EXTRACTED RECORDS
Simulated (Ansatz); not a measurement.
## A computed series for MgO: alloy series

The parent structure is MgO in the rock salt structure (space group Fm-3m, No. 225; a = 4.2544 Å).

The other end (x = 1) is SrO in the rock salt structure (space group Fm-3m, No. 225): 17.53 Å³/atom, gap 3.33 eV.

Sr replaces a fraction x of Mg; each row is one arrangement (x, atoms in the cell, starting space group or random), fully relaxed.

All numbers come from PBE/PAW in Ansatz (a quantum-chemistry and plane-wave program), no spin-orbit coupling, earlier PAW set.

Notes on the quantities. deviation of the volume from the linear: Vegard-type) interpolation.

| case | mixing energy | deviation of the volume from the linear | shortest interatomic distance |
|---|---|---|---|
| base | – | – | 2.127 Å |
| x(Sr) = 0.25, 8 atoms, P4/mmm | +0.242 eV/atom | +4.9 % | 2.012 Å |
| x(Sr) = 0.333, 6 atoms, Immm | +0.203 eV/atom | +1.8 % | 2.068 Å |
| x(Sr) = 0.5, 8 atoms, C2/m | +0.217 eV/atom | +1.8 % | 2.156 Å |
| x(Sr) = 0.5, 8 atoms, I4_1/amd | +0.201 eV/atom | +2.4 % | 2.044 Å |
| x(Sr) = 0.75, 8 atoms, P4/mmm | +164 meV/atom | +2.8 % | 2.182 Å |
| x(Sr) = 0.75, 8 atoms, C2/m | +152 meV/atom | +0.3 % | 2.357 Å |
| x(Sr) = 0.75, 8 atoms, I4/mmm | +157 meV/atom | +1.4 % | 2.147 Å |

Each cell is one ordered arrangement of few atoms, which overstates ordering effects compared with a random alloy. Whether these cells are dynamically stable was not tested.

WORK ORDER
Begin at the first line of the entries above and copy every line exactly, ending with the line that contains "The other end".

TASK RESULT
Simulated (Ansatz); not a measurement.
## A computed series for MgO: alloy series

The parent structure is MgO in the rock salt structure (space group Fm-3m, No. 225; a = 4.2544 Å).

The other end (x = 1) is SrO in the rock salt structure (space group Fm-3m, No. 225): 17.53 Å³/atom, gap 3.33 eV.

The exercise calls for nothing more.